■ Stored data:
__________________________________________________

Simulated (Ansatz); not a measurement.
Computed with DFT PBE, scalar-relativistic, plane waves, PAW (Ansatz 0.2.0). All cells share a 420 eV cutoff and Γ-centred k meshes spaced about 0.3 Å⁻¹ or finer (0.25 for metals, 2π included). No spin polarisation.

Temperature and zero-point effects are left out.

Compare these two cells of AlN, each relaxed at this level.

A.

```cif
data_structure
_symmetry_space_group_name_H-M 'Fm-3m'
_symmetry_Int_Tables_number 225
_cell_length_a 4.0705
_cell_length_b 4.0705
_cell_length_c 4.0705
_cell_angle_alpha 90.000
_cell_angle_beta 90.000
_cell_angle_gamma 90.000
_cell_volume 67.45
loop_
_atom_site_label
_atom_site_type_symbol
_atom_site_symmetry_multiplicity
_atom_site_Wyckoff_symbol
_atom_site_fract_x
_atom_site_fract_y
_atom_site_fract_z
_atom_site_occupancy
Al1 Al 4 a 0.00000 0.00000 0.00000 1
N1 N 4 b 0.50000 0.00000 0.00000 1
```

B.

__________________________________________________

■ Exercise: Restate, word for word and with nothing added, the lines from the beginning of the records above through the line that contains "Temperature and zero-point".

■ Exercise output:
Simulated (Ansatz); not a measurement.
Computed with DFT PBE, scalar-relativistic, plane waves, PAW (Ansatz 0.2.0). All cells share a 420 eV cutoff and Γ-centred k meshes spaced about 0.3 Å⁻¹ or finer (0.25 for metals, 2π included). No spin polarisation.

Temperature and zero-point effects are left out.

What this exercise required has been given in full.